### Material shown:
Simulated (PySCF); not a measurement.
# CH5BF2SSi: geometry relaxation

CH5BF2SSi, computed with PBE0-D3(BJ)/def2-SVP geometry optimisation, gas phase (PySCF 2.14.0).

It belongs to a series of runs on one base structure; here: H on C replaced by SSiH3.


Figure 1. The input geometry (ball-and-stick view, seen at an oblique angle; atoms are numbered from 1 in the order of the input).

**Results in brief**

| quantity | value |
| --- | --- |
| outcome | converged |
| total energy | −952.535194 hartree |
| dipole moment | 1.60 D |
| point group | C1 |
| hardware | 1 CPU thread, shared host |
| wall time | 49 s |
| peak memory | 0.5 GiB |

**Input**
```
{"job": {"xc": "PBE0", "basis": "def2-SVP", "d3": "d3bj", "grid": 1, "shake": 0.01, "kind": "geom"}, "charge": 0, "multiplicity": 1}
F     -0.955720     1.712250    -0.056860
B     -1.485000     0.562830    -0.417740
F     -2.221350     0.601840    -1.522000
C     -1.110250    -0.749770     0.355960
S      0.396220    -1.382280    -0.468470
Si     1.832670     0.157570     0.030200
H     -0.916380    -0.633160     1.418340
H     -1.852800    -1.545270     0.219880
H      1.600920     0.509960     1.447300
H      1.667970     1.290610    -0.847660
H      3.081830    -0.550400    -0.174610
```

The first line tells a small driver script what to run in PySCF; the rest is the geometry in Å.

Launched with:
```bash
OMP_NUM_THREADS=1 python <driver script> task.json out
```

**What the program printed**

### Action item:
In your reply, restate every entry exactly.

### Answer box:
Simulated (PySCF); not a measurement.
# CH5BF2SSi: geometry relaxation

CH5BF2SSi, computed with PBE0-D3(BJ)/def2-SVP geometry optimisation, gas phase (PySCF 2.14.0).

It belongs to a series of runs on one base structure; here: H on C replaced by SSiH3.


Figure 1. The input geometry (ball-and-stick view, seen at an oblique angle; atoms are numbered from 1 in the order of the input).

**Results in brief**

| quantity | value |
| --- | --- |
| outcome | converged |
| total energy | −952.535194 hartree |
| dipole moment | 1.60 D |
| point group | C1 |
| hardware | 1 CPU thread, shared host |
| wall time | 49 s |
| peak memory | 0.5 GiB |

**Input**
```
{"job": {"xc": "PBE0", "basis": "def2-SVP", "d3": "d3bj", "grid": 1, "shake": 0.01, "kind": "geom"}, "charge": 0, "multiplicity": 1}
F     -0.955720     1.712250    -0.056860
B     -1.485000     0.562830    -0.417740
F     -2.221350     0.601840    -1.522000
C     -1.110250    -0.749770     0.355960
S      0.396220    -1.382280    -0.468470
Si     1.832670     0.157570     0.030200
H     -0.916380    -0.633160     1.418340
H     -1.852800    -1.545270     0.219880
H      1.600920     0.509960     1.447300
H      1.667970     1.290610    -0.847660
H      3.081830    -0.550400    -0.174610
```

The first line tells a small driver script what to run in PySCF; the rest is the geometry in Å.

Launched with:
```bash
OMP_NUM_THREADS=1 python <driver script> task.json out
```

**What the program printed**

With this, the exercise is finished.